- _Information_
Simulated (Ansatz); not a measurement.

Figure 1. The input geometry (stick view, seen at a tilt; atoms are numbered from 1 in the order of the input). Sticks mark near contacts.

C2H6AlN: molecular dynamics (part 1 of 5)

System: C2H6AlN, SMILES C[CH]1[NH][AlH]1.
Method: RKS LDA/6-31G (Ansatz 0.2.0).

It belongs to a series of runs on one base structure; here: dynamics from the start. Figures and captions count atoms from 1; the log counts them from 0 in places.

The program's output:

- _Work instruction_
When you copy the material, keep every line exactly as it stands.

- _Task output_
Simulated (Ansatz); not a measurement.

Figure 1. The input geometry (stick view, seen at a tilt; atoms are numbered from 1 in the order of the input). Sticks mark near contacts.

C2H6AlN: molecular dynamics (part 1 of 5)

System: C2H6AlN, SMILES C[CH]1[NH][AlH]1.
Method: RKS LDA/6-31G (Ansatz 0.2.0).

It belongs to a series of runs on one base structure; here: dynamics from the start. Figures and captions count atoms from 1; the log counts them from 0 in places.

The program's output:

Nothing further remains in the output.